-*-

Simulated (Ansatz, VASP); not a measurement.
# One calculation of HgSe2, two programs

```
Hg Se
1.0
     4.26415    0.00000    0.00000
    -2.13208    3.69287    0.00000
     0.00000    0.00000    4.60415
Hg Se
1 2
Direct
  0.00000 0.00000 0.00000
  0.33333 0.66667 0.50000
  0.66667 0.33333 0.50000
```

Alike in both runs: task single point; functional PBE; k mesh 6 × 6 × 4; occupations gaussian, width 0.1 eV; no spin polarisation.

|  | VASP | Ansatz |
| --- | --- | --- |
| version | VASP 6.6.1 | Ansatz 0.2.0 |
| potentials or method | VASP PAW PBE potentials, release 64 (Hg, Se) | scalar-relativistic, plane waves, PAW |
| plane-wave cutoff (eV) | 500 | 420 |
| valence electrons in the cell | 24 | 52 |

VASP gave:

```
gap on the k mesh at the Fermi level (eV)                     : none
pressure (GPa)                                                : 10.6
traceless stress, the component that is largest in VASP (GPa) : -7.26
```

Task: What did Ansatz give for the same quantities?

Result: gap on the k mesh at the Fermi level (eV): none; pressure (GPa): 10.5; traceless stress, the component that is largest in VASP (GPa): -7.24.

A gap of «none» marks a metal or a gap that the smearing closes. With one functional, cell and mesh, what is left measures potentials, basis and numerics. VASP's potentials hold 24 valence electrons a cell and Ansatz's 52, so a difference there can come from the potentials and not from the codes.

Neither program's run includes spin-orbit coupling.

-*-

*Assignment*. The lines of the data, from the first through the one containing "Ansatz 0.2.0 |", are to be transcribed exactly.

*Worked solution*.
Simulated (Ansatz, VASP); not a measurement.
# One calculation of HgSe2, two programs

```
Hg Se
1.0
     4.26415    0.00000    0.00000
    -2.13208    3.69287    0.00000
     0.00000    0.00000    4.60415
Hg Se
1 2
Direct
  0.00000 0.00000 0.00000
  0.33333 0.66667 0.50000
  0.66667 0.33333 0.50000
```

Alike in both runs: task single point; functional PBE; k mesh 6 × 6 × 4; occupations gaussian, width 0.1 eV; no spin polarisation.

|  | VASP | Ansatz |
| --- | --- | --- |
| version | VASP 6.6.1 | Ansatz 0.2.0 |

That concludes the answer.